***** Supplied material *****
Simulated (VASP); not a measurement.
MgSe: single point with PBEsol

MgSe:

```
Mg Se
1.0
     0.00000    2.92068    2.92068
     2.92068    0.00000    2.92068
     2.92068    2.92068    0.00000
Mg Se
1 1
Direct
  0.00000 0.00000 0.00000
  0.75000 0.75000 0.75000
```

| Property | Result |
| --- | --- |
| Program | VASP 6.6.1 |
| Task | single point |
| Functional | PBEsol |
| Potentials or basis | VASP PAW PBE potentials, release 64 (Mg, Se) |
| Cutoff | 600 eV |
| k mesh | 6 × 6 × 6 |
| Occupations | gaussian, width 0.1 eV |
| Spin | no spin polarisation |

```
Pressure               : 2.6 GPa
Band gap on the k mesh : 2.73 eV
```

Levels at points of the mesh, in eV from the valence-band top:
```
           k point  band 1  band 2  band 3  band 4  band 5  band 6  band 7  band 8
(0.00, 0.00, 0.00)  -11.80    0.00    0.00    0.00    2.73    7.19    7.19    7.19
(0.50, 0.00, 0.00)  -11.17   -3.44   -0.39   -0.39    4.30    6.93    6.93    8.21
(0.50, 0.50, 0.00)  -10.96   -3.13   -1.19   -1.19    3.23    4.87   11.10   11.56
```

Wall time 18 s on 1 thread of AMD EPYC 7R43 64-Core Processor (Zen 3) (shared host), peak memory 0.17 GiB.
*****

Generate an exact reproduction of all entries.

Simulated (VASP); not a measurement.
MgSe: single point with PBEsol

MgSe:

```
Mg Se
1.0
     0.00000    2.92068    2.92068
     2.92068    0.00000    2.92068
     2.92068    2.92068    0.00000
Mg Se
1 1
Direct
  0.00000 0.00000 0.00000
  0.75000 0.75000 0.75000
```

| Property | Result |
| --- | --- |
| Program | VASP 6.6.1 |
| Task | single point |
| Functional | PBEsol |
| Potentials or basis | VASP PAW PBE potentials, release 64 (Mg, Se) |
| Cutoff | 600 eV |
| k mesh | 6 × 6 × 6 |
| Occupations | gaussian, width 0.1 eV |
| Spin | no spin polarisation |

```
Pressure               : 2.6 GPa
Band gap on the k mesh : 2.73 eV
```

Levels at points of the mesh, in eV from the valence-band top:
```
           k point  band 1  band 2  band 3  band 4  band 5  band 6  band 7  band 8
(0.00, 0.00, 0.00)  -11.80    0.00    0.00    0.00    2.73    7.19    7.19    7.19
(0.50, 0.00, 0.00)  -11.17   -3.44   -0.39   -0.39    4.30    6.93    6.93    8.21
(0.50, 0.50, 0.00)  -10.96   -3.13   -1.19   -1.19    3.23    4.87   11.10   11.56
```

Wall time 18 s on 1 thread of AMD EPYC 7R43 64-Core Processor (Zen 3) (shared host), peak memory 0.17 GiB.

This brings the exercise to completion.